Work instruction => Please retype the material beneath this task exactly, starting with its first line and finishing with the line containing "waves, PAW |".

START Data excerpts
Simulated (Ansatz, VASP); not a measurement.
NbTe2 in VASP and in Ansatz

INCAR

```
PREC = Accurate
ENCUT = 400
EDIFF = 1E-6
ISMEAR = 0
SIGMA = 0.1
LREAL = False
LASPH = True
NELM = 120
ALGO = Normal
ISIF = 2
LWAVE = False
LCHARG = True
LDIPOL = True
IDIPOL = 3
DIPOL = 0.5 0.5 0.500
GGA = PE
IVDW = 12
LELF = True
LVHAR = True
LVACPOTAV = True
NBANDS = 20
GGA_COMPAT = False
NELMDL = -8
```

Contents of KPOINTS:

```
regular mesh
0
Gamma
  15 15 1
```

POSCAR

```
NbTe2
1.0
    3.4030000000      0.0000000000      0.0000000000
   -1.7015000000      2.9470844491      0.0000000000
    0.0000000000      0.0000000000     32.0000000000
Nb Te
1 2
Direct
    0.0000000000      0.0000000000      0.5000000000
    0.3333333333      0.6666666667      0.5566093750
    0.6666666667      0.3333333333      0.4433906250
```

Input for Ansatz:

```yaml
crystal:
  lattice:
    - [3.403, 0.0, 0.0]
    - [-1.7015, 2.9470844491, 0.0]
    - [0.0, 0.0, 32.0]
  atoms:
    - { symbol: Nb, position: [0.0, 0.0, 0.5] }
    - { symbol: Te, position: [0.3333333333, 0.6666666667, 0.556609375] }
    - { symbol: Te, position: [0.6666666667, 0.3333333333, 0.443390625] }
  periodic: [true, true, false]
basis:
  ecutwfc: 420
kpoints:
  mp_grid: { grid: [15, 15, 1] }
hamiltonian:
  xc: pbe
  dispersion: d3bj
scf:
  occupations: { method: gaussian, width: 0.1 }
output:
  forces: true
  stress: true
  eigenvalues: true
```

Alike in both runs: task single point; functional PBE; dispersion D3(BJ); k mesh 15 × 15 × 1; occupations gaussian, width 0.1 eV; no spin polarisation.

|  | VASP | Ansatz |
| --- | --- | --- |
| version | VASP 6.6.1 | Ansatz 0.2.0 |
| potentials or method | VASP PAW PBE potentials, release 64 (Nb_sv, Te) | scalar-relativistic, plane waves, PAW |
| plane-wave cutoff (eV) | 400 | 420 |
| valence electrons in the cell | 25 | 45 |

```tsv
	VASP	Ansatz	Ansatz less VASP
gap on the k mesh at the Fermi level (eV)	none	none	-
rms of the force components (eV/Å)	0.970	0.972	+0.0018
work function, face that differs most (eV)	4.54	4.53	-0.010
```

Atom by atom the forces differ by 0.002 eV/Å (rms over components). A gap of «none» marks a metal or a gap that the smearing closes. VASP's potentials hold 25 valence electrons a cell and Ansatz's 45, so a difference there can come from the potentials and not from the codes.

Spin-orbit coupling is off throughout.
END Data excerpts

Result =>
Simulated (Ansatz, VASP); not a measurement.
NbTe2 in VASP and in Ansatz

INCAR

```
PREC = Accurate
ENCUT = 400
EDIFF = 1E-6
ISMEAR = 0
SIGMA = 0.1
LREAL = False
LASPH = True
NELM = 120
ALGO = Normal
ISIF = 2
LWAVE = False
LCHARG = True
LDIPOL = True
IDIPOL = 3
DIPOL = 0.5 0.5 0.500
GGA = PE
IVDW = 12
LELF = True
LVHAR = True
LVACPOTAV = True
NBANDS = 20
GGA_COMPAT = False
NELMDL = -8
```

Contents of KPOINTS:

```
regular mesh
0
Gamma
  15 15 1
```

POSCAR

```
NbTe2
1.0
    3.4030000000      0.0000000000      0.0000000000
   -1.7015000000      2.9470844491      0.0000000000
    0.0000000000      0.0000000000     32.0000000000
Nb Te
1 2
Direct
    0.0000000000      0.0000000000      0.5000000000
    0.3333333333      0.6666666667      0.5566093750
    0.6666666667      0.3333333333      0.4433906250
```

Input for Ansatz:

```yaml
crystal:
  lattice:
    - [3.403, 0.0, 0.0]
    - [-1.7015, 2.9470844491, 0.0]
    - [0.0, 0.0, 32.0]
  atoms:
    - { symbol: Nb, position: [0.0, 0.0, 0.5] }
    - { symbol: Te, position: [0.3333333333, 0.6666666667, 0.556609375] }
    - { symbol: Te, position: [0.6666666667, 0.3333333333, 0.443390625] }
  periodic: [true, true, false]
basis:
  ecutwfc: 420
kpoints:
  mp_grid: { grid: [15, 15, 1] }
hamiltonian:
  xc: pbe
  dispersion: d3bj
scf:
  occupations: { method: gaussian, width: 0.1 }
output:
  forces: true
  stress: true
  eigenvalues: true
```

Alike in both runs: task single point; functional PBE; dispersion D3(BJ); k mesh 15 × 15 × 1; occupations gaussian, width 0.1 eV; no spin polarisation.

|  | VASP | Ansatz |
| --- | --- | --- |
| version | VASP 6.6.1 | Ansatz 0.2.0 |
| potentials or method | VASP PAW PBE potentials, release 64 (Nb_sv, Te) | scalar-relativistic, plane waves, PAW |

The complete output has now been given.